*** GIVEN INFORMATION ***

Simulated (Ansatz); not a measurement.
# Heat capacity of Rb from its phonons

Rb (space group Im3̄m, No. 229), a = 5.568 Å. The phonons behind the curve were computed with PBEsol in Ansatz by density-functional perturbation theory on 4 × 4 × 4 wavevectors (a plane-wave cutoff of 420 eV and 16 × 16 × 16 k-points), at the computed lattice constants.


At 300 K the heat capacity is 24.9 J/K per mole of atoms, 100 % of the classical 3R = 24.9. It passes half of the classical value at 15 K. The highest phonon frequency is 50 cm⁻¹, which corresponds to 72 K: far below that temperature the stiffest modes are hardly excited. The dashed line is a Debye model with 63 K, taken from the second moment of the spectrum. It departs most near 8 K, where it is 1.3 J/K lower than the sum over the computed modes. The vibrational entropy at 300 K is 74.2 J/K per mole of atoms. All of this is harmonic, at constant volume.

*** End of GIVEN INFORMATION ***

WORK REQUEST
Each line of the data is to be retyped exactly.

SOLUTION
Simulated (Ansatz); not a measurement.
# Heat capacity of Rb from its phonons

Rb (space group Im3̄m, No. 229), a = 5.568 Å. The phonons behind the curve were computed with PBEsol in Ansatz by density-functional perturbation theory on 4 × 4 × 4 wavevectors (a plane-wave cutoff of 420 eV and 16 × 16 × 16 k-points), at the computed lattice constants.


At 300 K the heat capacity is 24.9 J/K per mole of atoms, 100 % of the classical 3R = 24.9. It passes half of the classical value at 15 K. The highest phonon frequency is 50 cm⁻¹, which corresponds to 72 K: far below that temperature the stiffest modes are hardly excited. The dashed line is a Debye model with 63 K, taken from the second moment of the spectrum. It departs most near 8 K, where it is 1.3 J/K lower than the sum over the computed modes. The vibrational entropy at 300 K is 74.2 J/K per mole of atoms. All of this is harmonic, at constant volume.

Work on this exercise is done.